DATASET EXCERPTS:
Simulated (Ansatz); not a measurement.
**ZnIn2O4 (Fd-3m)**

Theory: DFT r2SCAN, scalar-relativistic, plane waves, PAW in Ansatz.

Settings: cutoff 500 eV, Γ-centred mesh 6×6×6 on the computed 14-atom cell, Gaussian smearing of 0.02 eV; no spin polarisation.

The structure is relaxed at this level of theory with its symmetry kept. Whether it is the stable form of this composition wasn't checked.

BRIEF:
Each record above needs to be written out exactly, with nothing left out.

WORKED SOLUTION:
Simulated (Ansatz); not a measurement.
**ZnIn2O4 (Fd-3m)**

Theory: DFT r2SCAN, scalar-relativistic, plane waves, PAW in Ansatz.

Settings: cutoff 500 eV, Γ-centred mesh 6×6×6 on the computed 14-atom cell, Gaussian smearing of 0.02 eV; no spin polarisation.

The structure is relaxed at this level of theory with its symmetry kept. Whether it is the stable form of this composition wasn't checked.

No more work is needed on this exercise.